#### ACTION ITEM:
Keeping every word the same, return the listing from its first line until the line holding "Do the functionals agree on the effect?" has been returned as well.

#### GIVEN ENTRIES:
§

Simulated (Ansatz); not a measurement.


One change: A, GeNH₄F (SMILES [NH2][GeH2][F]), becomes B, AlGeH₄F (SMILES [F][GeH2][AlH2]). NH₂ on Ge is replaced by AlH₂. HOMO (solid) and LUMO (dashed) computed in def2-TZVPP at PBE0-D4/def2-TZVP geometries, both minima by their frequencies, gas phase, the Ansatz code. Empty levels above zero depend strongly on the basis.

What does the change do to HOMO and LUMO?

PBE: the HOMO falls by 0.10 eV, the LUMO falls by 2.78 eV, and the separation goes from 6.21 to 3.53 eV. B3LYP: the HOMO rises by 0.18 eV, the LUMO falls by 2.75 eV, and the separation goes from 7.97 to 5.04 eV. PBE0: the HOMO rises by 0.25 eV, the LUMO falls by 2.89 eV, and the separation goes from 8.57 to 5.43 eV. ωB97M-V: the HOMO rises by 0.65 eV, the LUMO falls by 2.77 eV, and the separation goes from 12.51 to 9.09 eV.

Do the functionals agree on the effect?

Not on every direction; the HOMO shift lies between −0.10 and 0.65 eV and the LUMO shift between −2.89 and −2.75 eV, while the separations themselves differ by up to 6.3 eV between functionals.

§

#### EXERCISE ANSWER:
Simulated (Ansatz); not a measurement.


One change: A, GeNH₄F (SMILES [NH2][GeH2][F]), becomes B, AlGeH₄F (SMILES [F][GeH2][AlH2]). NH₂ on Ge is replaced by AlH₂. HOMO (solid) and LUMO (dashed) computed in def2-TZVPP at PBE0-D4/def2-TZVP geometries, both minima by their frequencies, gas phase, the Ansatz code. Empty levels above zero depend strongly on the basis.

What does the change do to HOMO and LUMO?

PBE: the HOMO falls by 0.10 eV, the LUMO falls by 2.78 eV, and the separation goes from 6.21 to 3.53 eV. B3LYP: the HOMO rises by 0.18 eV, the LUMO falls by 2.75 eV, and the separation goes from 7.97 to 5.04 eV. PBE0: the HOMO rises by 0.25 eV, the LUMO falls by 2.89 eV, and the separation goes from 8.57 to 5.43 eV. ωB97M-V: the HOMO rises by 0.65 eV, the LUMO falls by 2.77 eV, and the separation goes from 12.51 to 9.09 eV.

Do the functionals agree on the effect?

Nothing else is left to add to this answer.